• **TASK ITEM**
Below are some entries. Repeat exactly the lines from the one with "- Functional: RPBE" through the one with "Caveats: the PAW", and only those.

=== Begin Enclosure ===

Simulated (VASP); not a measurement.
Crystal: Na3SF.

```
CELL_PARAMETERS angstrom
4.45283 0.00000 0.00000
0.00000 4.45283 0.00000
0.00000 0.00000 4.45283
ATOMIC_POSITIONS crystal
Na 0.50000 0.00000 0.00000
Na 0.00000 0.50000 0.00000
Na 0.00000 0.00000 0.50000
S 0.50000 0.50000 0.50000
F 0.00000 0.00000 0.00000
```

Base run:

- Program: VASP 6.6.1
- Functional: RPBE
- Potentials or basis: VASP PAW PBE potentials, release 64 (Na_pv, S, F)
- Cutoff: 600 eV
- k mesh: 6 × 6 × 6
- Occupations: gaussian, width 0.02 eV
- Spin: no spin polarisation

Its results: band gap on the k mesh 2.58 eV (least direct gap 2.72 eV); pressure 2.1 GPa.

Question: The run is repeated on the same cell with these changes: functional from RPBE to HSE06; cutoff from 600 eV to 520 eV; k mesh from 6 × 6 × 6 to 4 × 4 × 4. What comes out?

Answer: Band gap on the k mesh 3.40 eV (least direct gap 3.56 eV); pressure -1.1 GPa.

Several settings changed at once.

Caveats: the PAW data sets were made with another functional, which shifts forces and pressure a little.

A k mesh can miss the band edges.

=== End Enclosure ===

• **RESPONSE AREA**
- Functional: RPBE
- Potentials or basis: VASP PAW PBE potentials, release 64 (Na_pv, S, F)
- Cutoff: 600 eV
- k mesh: 6 × 6 × 6
- Occupations: gaussian, width 0.02 eV
- Spin: no spin polarisation

Its results: band gap on the k mesh 2.58 eV (least direct gap 2.72 eV); pressure 2.1 GPa.

Question: The run is repeated on the same cell with these changes: functional from RPBE to HSE06; cutoff from 600 eV to 520 eV; k mesh from 6 × 6 × 6 to 4 × 4 × 4. What comes out?

Answer: Band gap on the k mesh 3.40 eV (least direct gap 3.56 eV); pressure -1.1 GPa.

Several settings changed at once.

Caveats: the PAW data sets were made with another functional, which shifts forces and pressure a little.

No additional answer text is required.